- _Data records_:
____________________

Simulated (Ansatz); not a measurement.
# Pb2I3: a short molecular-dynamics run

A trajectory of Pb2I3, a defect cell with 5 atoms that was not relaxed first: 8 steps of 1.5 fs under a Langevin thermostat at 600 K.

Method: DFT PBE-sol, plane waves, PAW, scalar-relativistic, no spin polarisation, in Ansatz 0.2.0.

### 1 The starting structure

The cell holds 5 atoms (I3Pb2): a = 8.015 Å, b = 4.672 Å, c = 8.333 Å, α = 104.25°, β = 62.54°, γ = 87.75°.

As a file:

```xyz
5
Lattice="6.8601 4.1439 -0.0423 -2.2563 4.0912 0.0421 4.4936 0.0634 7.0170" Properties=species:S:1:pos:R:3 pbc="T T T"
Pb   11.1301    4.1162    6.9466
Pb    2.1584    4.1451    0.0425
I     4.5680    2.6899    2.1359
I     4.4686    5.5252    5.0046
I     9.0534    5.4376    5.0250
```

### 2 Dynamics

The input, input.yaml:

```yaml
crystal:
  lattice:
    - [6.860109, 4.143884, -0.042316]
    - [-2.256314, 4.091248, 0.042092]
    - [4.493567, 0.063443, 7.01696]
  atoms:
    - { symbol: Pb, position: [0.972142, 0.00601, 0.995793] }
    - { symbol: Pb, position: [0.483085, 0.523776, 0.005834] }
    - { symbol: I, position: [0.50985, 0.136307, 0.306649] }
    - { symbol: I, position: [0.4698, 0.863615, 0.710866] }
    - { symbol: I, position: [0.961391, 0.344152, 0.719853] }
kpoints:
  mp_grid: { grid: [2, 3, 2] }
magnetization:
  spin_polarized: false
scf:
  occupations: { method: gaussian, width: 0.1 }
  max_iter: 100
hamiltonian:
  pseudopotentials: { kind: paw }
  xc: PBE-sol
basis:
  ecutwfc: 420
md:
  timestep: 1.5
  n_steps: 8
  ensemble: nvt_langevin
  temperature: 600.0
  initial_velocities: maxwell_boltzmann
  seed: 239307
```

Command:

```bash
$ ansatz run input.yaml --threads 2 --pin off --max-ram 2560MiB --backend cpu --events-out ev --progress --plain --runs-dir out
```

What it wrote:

____________________

Extract from the records above the lines from the one containing "# Pb2I3: a short molecular-dynamics run" to the one containing "### 1 The starting structure", both lines included, exactly as they appear and with nothing else.

- _Written answer_:
# Pb2I3: a short molecular-dynamics run

A trajectory of Pb2I3, a defect cell with 5 atoms that was not relaxed first: 8 steps of 1.5 fs under a Langevin thermostat at 600 K.

Method: DFT PBE-sol, plane waves, PAW, scalar-relativistic, no spin polarisation, in Ansatz 0.2.0.

### 1 The starting structure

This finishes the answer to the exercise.